=== Exercise ===
Copy out the records that appear below, exactly as each one reads.

=== Dataset content ===

BEGIN

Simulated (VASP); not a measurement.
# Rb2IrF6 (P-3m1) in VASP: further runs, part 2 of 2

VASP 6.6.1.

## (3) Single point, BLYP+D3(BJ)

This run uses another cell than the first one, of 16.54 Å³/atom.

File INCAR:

END

=== Exercise result ===
Simulated (VASP); not a measurement.
# Rb2IrF6 (P-3m1) in VASP: further runs, part 2 of 2

VASP 6.6.1.

## (3) Single point, BLYP+D3(BJ)

This run uses another cell than the first one, of 16.54 Å³/atom.

File INCAR:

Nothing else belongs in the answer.